Assigned task —
Needed from the data below: every line from the one with "Does CrSe2 prefer" up to and including the one with "An open shell", repeated exactly and with nothing else.

Information —
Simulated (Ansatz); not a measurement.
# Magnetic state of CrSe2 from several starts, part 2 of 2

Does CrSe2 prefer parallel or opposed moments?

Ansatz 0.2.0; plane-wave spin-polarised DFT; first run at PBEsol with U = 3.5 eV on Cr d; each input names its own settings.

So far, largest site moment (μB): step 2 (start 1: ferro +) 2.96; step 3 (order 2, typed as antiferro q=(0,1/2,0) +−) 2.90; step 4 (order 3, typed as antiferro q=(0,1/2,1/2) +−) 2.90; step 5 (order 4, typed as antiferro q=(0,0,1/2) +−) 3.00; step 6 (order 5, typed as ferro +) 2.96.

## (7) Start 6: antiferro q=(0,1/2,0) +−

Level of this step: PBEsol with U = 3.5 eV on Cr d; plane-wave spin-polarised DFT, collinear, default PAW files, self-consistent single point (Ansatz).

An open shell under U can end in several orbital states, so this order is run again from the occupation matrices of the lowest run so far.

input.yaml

Result —
Does CrSe2 prefer parallel or opposed moments?

Ansatz 0.2.0; plane-wave spin-polarised DFT; first run at PBEsol with U = 3.5 eV on Cr d; each input names its own settings.

So far, largest site moment (μB): step 2 (start 1: ferro +) 2.96; step 3 (order 2, typed as antiferro q=(0,1/2,0) +−) 2.90; step 4 (order 3, typed as antiferro q=(0,1/2,1/2) +−) 2.90; step 5 (order 4, typed as antiferro q=(0,0,1/2) +−) 3.00; step 6 (order 5, typed as ferro +) 2.96.

## (7) Start 6: antiferro q=(0,1/2,0) +−

Level of this step: PBEsol with U = 3.5 eV on Cr d; plane-wave spin-polarised DFT, collinear, default PAW files, self-consistent single point (Ansatz).

An open shell under U can end in several orbital states, so this order is run again from the occupation matrices of the lowest run so far.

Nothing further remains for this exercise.